Exercise: An exact retyping of every record is required.

Listed entries:
····················
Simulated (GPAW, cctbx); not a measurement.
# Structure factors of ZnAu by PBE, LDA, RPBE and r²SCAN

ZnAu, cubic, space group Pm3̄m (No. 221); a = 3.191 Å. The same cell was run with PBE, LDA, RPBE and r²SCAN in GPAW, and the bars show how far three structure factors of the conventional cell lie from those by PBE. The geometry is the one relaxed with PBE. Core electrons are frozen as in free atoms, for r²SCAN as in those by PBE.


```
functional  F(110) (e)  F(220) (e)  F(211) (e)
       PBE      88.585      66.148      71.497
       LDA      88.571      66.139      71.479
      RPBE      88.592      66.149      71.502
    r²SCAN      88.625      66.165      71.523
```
····················

Written reply:
Simulated (GPAW, cctbx); not a measurement.
# Structure factors of ZnAu by PBE, LDA, RPBE and r²SCAN

ZnAu, cubic, space group Pm3̄m (No. 221); a = 3.191 Å. The same cell was run with PBE, LDA, RPBE and r²SCAN in GPAW, and the bars show how far three structure factors of the conventional cell lie from those by PBE. The geometry is the one relaxed with PBE. Core electrons are frozen as in free atoms, for r²SCAN as in those by PBE.


```
functional  F(110) (e)  F(220) (e)  F(211) (e)
       PBE      88.585      66.148      71.497
       LDA      88.571      66.139      71.479
      RPBE      88.592      66.149      71.502
    r²SCAN      88.625      66.165      71.523
```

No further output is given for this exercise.